TASK ITEM. Return only the lines running from the first line of the listing through the one with "- k-points at the start of the run: 38", unchanged.

INPUT DATA.
===============

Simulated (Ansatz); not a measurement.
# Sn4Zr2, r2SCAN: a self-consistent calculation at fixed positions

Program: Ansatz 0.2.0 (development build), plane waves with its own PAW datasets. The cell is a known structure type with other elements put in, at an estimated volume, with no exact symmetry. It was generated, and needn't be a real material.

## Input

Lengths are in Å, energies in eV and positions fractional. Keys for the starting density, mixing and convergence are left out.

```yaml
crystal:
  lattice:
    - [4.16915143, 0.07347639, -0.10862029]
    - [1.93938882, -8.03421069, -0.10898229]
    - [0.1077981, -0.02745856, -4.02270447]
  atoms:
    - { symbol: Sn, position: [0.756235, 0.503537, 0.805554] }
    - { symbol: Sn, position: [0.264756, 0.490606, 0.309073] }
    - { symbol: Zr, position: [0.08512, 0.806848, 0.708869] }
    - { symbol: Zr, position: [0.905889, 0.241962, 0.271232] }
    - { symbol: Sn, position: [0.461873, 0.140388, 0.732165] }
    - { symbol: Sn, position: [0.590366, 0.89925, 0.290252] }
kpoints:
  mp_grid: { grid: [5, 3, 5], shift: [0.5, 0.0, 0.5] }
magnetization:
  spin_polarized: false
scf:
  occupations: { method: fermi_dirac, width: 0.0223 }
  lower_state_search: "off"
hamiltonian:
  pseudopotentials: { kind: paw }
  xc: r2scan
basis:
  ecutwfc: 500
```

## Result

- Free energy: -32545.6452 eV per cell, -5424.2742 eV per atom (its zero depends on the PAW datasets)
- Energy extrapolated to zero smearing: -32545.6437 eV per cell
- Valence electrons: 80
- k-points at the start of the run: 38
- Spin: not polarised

===============

ANSWER BOX.
Simulated (Ansatz); not a measurement.
# Sn4Zr2, r2SCAN: a self-consistent calculation at fixed positions

Program: Ansatz 0.2.0 (development build), plane waves with its own PAW datasets. The cell is a known structure type with other elements put in, at an estimated volume, with no exact symmetry. It was generated, and needn't be a real material.

## Input

Lengths are in Å, energies in eV and positions fractional. Keys for the starting density, mixing and convergence are left out.

```yaml
crystal:
  lattice:
    - [4.16915143, 0.07347639, -0.10862029]
    - [1.93938882, -8.03421069, -0.10898229]
    - [0.1077981, -0.02745856, -4.02270447]
  atoms:
    - { symbol: Sn, position: [0.756235, 0.503537, 0.805554] }
    - { symbol: Sn, position: [0.264756, 0.490606, 0.309073] }
    - { symbol: Zr, position: [0.08512, 0.806848, 0.708869] }
    - { symbol: Zr, position: [0.905889, 0.241962, 0.271232] }
    - { symbol: Sn, position: [0.461873, 0.140388, 0.732165] }
    - { symbol: Sn, position: [0.590366, 0.89925, 0.290252] }
kpoints:
  mp_grid: { grid: [5, 3, 5], shift: [0.5, 0.0, 0.5] }
magnetization:
  spin_polarized: false
scf:
  occupations: { method: fermi_dirac, width: 0.0223 }
  lower_state_search: "off"
hamiltonian:
  pseudopotentials: { kind: paw }
  xc: r2scan
basis:
  ecutwfc: 500
```

## Result

- Free energy: -32545.6452 eV per cell, -5424.2742 eV per atom (its zero depends on the PAW datasets)
- Energy extrapolated to zero smearing: -32545.6437 eV per cell
- Valence electrons: 80
- k-points at the start of the run: 38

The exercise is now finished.